**Task item**
Exactly as they appear, copy the lines from the start of the entries below to the line containing "Atom by atom", both ends included.

= = = = = = =

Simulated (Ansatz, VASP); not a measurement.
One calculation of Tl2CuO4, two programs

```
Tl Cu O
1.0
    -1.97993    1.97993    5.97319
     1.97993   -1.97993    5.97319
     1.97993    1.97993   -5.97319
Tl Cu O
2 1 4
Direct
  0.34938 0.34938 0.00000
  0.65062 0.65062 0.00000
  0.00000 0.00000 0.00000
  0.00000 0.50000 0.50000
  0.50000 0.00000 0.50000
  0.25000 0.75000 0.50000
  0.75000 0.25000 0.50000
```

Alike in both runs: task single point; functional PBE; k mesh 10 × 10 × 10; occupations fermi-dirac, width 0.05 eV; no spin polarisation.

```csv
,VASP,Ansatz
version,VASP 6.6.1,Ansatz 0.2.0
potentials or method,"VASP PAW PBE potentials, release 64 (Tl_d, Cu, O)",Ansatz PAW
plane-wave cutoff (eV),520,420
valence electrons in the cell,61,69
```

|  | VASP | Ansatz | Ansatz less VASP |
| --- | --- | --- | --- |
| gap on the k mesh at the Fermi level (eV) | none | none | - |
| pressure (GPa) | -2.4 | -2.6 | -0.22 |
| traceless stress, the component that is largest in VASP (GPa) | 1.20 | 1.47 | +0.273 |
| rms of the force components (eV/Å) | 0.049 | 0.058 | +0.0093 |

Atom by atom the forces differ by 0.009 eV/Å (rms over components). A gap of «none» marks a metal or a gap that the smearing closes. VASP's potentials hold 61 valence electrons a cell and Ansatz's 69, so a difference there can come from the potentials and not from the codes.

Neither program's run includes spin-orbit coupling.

= = = = = = =

**Answer area**
Simulated (Ansatz, VASP); not a measurement.
One calculation of Tl2CuO4, two programs

```
Tl Cu O
1.0
    -1.97993    1.97993    5.97319
     1.97993   -1.97993    5.97319
     1.97993    1.97993   -5.97319
Tl Cu O
2 1 4
Direct
  0.34938 0.34938 0.00000
  0.65062 0.65062 0.00000
  0.00000 0.00000 0.00000
  0.00000 0.50000 0.50000
  0.50000 0.00000 0.50000
  0.25000 0.75000 0.50000
  0.75000 0.25000 0.50000
```

Alike in both runs: task single point; functional PBE; k mesh 10 × 10 × 10; occupations fermi-dirac, width 0.05 eV; no spin polarisation.

```csv
,VASP,Ansatz
version,VASP 6.6.1,Ansatz 0.2.0
potentials or method,"VASP PAW PBE potentials, release 64 (Tl_d, Cu, O)",Ansatz PAW
plane-wave cutoff (eV),520,420
valence electrons in the cell,61,69
```

|  | VASP | Ansatz | Ansatz less VASP |
| --- | --- | --- | --- |
| gap on the k mesh at the Fermi level (eV) | none | none | - |
| pressure (GPa) | -2.4 | -2.6 | -0.22 |
| traceless stress, the component that is largest in VASP (GPa) | 1.20 | 1.47 | +0.273 |
| rms of the force components (eV/Å) | 0.049 | 0.058 | +0.0093 |

Atom by atom the forces differ by 0.009 eV/Å (rms over components). A gap of «none» marks a metal or a gap that the smearing closes. VASP's potentials hold 61 valence electrons a cell and Ansatz's 69, so a difference there can come from the potentials and not from the codes.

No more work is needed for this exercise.